Using the records below, output the stretch that opens with the line containing "We compute a" and closes with the line containing "### 1 The molecule", exactly and including both lines, with nothing more.

++++ PROVIDED MATERIAL ++++

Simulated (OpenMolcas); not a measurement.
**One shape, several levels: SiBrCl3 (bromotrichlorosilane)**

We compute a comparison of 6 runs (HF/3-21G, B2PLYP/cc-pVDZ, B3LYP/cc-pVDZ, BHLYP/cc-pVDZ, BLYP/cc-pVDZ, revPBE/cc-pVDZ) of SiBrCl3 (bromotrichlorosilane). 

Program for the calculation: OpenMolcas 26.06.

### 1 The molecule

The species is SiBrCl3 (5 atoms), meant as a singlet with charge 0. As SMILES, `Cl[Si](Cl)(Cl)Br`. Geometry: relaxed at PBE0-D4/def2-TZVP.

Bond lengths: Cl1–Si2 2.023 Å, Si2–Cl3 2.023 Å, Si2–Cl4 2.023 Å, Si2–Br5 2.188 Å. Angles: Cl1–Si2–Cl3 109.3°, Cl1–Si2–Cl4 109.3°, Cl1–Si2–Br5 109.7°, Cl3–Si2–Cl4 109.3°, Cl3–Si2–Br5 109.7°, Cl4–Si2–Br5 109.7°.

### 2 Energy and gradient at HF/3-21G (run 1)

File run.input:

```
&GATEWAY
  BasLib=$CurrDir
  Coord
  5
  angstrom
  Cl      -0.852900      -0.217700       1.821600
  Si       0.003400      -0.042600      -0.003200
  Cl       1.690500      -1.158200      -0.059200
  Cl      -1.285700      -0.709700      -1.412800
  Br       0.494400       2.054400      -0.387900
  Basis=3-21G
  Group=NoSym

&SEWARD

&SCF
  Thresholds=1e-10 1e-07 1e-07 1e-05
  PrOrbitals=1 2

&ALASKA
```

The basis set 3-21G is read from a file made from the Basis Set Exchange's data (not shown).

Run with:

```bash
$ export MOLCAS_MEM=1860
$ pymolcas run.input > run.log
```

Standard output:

++++

# [TASK OUTPUT]
We compute a comparison of 6 runs (HF/3-21G, B2PLYP/cc-pVDZ, B3LYP/cc-pVDZ, BHLYP/cc-pVDZ, BLYP/cc-pVDZ, revPBE/cc-pVDZ) of SiBrCl3 (bromotrichlorosilane). 

Program for the calculation: OpenMolcas 26.06.

### 1 The molecule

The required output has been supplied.